— ASSIGNMENT —
Write out exactly the lines from the start of the entries through the one that contains "# ZnS and CdS mixed: the bands of ZnCd₇S₈", including both.

— INFORMATION SUPPLIED —
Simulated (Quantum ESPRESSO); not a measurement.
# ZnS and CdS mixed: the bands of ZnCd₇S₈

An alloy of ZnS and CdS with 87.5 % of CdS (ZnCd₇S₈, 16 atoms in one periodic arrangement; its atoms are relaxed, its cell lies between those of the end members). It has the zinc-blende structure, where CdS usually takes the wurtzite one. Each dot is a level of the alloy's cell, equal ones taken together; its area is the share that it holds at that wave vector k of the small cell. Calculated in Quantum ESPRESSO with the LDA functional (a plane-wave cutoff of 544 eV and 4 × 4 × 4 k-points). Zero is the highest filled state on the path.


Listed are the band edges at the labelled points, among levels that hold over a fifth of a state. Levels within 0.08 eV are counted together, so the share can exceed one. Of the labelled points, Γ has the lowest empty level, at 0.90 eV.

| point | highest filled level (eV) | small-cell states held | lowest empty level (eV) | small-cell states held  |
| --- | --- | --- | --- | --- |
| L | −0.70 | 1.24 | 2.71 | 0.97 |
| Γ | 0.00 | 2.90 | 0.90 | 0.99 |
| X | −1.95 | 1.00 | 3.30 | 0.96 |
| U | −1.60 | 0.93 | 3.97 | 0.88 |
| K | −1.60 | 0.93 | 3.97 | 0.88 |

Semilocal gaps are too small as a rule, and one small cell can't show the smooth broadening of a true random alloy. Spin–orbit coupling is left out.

— ANSWER SPACE —
Simulated (Quantum ESPRESSO); not a measurement.
# ZnS and CdS mixed: the bands of ZnCd₇S₈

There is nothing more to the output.